**Given entries**.
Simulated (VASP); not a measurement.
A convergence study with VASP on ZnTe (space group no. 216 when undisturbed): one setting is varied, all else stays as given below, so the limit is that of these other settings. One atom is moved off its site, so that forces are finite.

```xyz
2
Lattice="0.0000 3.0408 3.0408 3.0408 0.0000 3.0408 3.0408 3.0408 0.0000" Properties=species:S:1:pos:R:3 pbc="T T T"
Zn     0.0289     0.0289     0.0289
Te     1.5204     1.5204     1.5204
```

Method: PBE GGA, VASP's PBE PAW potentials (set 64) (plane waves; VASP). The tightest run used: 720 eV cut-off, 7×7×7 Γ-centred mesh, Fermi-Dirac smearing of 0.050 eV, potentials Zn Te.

**Requirement**. Could you reproduce all of the entries exactly as they appear?

**Written solution**.
Simulated (VASP); not a measurement.
A convergence study with VASP on ZnTe (space group no. 216 when undisturbed): one setting is varied, all else stays as given below, so the limit is that of these other settings. One atom is moved off its site, so that forces are finite.

```xyz
2
Lattice="0.0000 3.0408 3.0408 3.0408 0.0000 3.0408 3.0408 3.0408 0.0000" Properties=species:S:1:pos:R:3 pbc="T T T"
Zn     0.0289     0.0289     0.0289
Te     1.5204     1.5204     1.5204
```

Method: PBE GGA, VASP's PBE PAW potentials (set 64) (plane waves; VASP). The tightest run used: 720 eV cut-off, 7×7×7 Γ-centred mesh, Fermi-Dirac smearing of 0.050 eV, potentials Zn Te.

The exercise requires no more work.